BEGIN RECORD EXCERPTS

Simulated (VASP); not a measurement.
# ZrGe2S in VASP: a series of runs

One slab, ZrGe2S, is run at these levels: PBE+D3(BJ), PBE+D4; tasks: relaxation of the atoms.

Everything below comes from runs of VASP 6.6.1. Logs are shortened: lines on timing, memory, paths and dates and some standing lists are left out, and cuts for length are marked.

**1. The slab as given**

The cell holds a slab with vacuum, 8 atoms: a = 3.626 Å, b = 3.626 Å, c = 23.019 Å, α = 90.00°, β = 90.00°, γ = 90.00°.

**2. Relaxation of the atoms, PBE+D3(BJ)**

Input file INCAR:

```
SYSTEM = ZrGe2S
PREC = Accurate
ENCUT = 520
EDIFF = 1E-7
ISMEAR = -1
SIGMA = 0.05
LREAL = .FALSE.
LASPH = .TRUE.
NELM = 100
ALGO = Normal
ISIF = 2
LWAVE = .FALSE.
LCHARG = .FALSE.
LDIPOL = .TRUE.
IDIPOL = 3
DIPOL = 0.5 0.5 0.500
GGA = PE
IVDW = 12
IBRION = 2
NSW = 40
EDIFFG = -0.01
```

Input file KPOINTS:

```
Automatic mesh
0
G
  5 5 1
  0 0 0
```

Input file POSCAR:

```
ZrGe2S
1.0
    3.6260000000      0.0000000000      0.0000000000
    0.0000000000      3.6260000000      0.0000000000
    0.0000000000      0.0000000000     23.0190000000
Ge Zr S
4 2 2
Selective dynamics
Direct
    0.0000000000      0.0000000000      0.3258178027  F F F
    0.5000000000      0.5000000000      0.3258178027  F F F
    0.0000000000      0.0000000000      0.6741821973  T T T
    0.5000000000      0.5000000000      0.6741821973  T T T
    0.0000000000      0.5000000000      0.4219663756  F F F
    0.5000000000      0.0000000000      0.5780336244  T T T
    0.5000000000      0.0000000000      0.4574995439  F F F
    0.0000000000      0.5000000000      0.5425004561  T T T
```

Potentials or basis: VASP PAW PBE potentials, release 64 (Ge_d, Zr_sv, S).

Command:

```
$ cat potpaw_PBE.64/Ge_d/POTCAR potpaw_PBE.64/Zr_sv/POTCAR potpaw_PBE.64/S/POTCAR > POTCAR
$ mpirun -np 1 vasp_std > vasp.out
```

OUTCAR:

END RECORD EXCERPTS

BRIEF. Exactly repeat the lines above, from the opening line through the one with "slab as given**", and include nothing else.

TASK RESPONSE.
Simulated (VASP); not a measurement.
# ZrGe2S in VASP: a series of runs

One slab, ZrGe2S, is run at these levels: PBE+D3(BJ), PBE+D4; tasks: relaxation of the atoms.

Everything below comes from runs of VASP 6.6.1. Logs are shortened: lines on timing, memory, paths and dates and some standing lists are left out, and cuts for length are marked.

**1. The slab as given**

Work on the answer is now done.